▸ **WORK INSTRUCTION**
The reply to the records below should contain exactly the lines from the line with "Bond lengths: C1–O2" through the line with "### 2 Relaxation", and nothing besides.

════
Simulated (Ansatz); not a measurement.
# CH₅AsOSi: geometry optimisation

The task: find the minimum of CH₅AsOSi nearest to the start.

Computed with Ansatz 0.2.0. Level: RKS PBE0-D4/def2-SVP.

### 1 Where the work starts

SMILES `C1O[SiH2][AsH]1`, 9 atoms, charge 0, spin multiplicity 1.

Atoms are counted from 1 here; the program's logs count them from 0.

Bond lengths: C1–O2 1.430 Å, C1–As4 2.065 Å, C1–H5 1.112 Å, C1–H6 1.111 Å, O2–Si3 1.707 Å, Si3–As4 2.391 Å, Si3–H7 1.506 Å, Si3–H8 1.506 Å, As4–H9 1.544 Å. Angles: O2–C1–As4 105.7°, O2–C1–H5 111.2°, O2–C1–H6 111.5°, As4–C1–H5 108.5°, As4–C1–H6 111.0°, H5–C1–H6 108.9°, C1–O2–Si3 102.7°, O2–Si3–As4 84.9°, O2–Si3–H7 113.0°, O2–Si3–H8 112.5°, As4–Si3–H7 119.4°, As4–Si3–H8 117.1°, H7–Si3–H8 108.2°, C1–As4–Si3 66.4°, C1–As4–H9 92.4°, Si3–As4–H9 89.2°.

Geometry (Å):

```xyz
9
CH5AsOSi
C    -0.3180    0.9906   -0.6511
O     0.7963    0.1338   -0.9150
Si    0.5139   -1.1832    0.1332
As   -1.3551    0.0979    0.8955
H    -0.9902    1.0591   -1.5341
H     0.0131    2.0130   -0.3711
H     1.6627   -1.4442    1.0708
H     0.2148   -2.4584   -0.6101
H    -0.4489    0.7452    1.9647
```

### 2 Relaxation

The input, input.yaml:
════

▸ **WRITTEN SOLUTION**
Bond lengths: C1–O2 1.430 Å, C1–As4 2.065 Å, C1–H5 1.112 Å, C1–H6 1.111 Å, O2–Si3 1.707 Å, Si3–As4 2.391 Å, Si3–H7 1.506 Å, Si3–H8 1.506 Å, As4–H9 1.544 Å. Angles: O2–C1–As4 105.7°, O2–C1–H5 111.2°, O2–C1–H6 111.5°, As4–C1–H5 108.5°, As4–C1–H6 111.0°, H5–C1–H6 108.9°, C1–O2–Si3 102.7°, O2–Si3–As4 84.9°, O2–Si3–H7 113.0°, O2–Si3–H8 112.5°, As4–Si3–H7 119.4°, As4–Si3–H8 117.1°, H7–Si3–H8 108.2°, C1–As4–Si3 66.4°, C1–As4–H9 92.4°, Si3–As4–H9 89.2°.

Geometry (Å):

```xyz
9
CH5AsOSi
C    -0.3180    0.9906   -0.6511
O     0.7963    0.1338   -0.9150
Si    0.5139   -1.1832    0.1332
As   -1.3551    0.0979    0.8955
H    -0.9902    1.0591   -1.5341
H     0.0131    2.0130   -0.3711
H     1.6627   -1.4442    1.0708
H     0.2148   -2.4584   -0.6101
H    -0.4489    0.7452    1.9647
```

### 2 Relaxation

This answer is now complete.